» **EXERCISE**
Reproduce precisely the lines between the start of the data below and the line with "Program: Ansatz 0.2.0", both included.

» **ENTRIES SUPPLIED**
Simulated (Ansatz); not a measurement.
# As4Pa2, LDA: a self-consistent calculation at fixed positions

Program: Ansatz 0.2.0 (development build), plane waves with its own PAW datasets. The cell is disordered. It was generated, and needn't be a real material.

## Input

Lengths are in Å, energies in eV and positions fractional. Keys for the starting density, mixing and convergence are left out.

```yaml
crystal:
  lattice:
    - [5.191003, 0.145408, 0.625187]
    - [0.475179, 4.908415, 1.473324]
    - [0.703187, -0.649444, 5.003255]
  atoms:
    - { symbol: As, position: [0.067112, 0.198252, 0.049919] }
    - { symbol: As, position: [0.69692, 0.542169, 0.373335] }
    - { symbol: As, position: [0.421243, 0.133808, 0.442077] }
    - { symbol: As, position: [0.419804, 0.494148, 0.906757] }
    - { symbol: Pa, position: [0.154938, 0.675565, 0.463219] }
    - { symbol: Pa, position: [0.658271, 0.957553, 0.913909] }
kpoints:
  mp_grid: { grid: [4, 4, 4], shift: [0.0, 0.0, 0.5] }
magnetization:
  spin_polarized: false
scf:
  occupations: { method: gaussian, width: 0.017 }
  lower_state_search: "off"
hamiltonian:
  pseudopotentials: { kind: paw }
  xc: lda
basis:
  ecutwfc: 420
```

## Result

» **EXPECTED ANSWER**
Simulated (Ansatz); not a measurement.
# As4Pa2, LDA: a self-consistent calculation at fixed positions

Program: Ansatz 0.2.0 (development build), plane waves with its own PAW datasets. The cell is disordered. It was generated, and needn't be a real material.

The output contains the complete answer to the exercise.